☆ ☆ ☆

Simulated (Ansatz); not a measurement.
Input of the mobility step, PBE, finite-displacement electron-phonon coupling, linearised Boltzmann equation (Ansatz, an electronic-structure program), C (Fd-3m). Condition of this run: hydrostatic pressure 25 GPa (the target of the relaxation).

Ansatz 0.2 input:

☆ ☆ ☆

_REQUIREMENT_:
Retype the listing above exactly as it appears.

_ANSWER BOX_:
Simulated (Ansatz); not a measurement.
Input of the mobility step, PBE, finite-displacement electron-phonon coupling, linearised Boltzmann equation (Ansatz, an electronic-structure program), C (Fd-3m). Condition of this run: hydrostatic pressure 25 GPa (the target of the relaxation).

Ansatz 0.2 input:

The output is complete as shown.